= SOURCE INFORMATION =
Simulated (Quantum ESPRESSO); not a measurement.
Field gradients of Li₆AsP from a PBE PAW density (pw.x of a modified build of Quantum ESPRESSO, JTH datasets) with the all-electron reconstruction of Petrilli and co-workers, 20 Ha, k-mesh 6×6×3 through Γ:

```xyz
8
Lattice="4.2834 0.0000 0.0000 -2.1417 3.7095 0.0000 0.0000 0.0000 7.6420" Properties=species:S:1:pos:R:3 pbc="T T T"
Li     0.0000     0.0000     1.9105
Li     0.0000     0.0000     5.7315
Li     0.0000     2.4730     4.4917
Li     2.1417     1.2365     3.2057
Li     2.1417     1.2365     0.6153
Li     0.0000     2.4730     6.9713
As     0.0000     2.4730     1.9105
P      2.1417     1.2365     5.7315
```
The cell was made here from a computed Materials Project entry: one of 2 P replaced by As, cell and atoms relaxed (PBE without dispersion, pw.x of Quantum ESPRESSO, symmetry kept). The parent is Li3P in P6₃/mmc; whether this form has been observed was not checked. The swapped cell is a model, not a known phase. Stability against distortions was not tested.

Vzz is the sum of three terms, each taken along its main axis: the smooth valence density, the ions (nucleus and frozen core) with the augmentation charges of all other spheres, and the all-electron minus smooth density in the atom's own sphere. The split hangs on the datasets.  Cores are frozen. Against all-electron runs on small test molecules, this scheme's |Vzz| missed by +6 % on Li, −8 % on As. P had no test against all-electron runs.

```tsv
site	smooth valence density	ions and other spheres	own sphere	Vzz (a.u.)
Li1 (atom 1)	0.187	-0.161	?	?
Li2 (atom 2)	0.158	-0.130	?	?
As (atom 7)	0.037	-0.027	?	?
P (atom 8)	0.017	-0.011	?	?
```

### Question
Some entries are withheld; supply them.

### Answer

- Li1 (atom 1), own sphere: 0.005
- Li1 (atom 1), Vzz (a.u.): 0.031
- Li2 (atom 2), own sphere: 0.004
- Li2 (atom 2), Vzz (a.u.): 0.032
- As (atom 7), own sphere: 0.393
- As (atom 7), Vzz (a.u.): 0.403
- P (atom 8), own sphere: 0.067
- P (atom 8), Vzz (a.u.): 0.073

= ACTIVITY =
What are the lines above, starting at the one with "- Li2 (atom 2), Vzz (a.u.): 0.032" and ending at the one with "- P (atom 8), own sphere: 0.067"? Give them again exactly, and only them.

= ANSWER AREA =
- Li2 (atom 2), Vzz (a.u.): 0.032
- As (atom 7), own sphere: 0.393
- As (atom 7), Vzz (a.u.): 0.403
- P (atom 8), own sphere: 0.067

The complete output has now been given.